(Required action) Output the entries that follow, word for word.

*** Extracted information Section Begins ***

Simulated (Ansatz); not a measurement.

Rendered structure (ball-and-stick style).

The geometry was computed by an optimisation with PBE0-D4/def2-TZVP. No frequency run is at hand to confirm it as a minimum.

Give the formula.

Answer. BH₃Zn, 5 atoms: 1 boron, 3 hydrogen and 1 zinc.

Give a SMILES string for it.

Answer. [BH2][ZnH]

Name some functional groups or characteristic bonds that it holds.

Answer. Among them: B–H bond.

*** Extracted information Section Ends ***

(Response box)
Simulated (Ansatz); not a measurement.

Rendered structure (ball-and-stick style).

The geometry was computed by an optimisation with PBE0-D4/def2-TZVP. No frequency run is at hand to confirm it as a minimum.

Give the formula.

Answer. BH₃Zn, 5 atoms: 1 boron, 3 hydrogen and 1 zinc.

Give a SMILES string for it.

Answer. [BH2][ZnH]

Name some functional groups or characteristic bonds that it holds.

Answer. Among them: B–H bond.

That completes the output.